[Opening Extracted information section]
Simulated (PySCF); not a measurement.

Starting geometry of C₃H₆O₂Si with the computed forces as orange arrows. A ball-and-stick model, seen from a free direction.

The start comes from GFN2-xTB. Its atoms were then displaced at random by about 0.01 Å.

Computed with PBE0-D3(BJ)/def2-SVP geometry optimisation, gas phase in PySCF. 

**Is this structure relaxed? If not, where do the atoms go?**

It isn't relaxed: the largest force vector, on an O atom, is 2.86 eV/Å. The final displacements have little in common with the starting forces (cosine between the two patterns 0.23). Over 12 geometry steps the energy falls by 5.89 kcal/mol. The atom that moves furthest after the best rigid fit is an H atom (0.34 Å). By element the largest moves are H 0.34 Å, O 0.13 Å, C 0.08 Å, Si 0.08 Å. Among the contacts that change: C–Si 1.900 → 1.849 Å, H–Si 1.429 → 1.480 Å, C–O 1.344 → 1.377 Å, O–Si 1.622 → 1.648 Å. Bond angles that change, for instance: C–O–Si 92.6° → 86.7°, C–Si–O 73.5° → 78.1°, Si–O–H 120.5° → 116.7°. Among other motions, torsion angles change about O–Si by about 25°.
[Closing Extracted information section]

**Assigned task:**
In the listing above, find the line with "The start comes" and the line with "the atoms go?**"; set down exactly those two lines and every line between them, nothing more.

**Your solution:**
The start comes from GFN2-xTB. Its atoms were then displaced at random by about 0.01 Å.

Computed with PBE0-D3(BJ)/def2-SVP geometry optimisation, gas phase in PySCF. 

**Is this structure relaxed? If not, where do the atoms go?**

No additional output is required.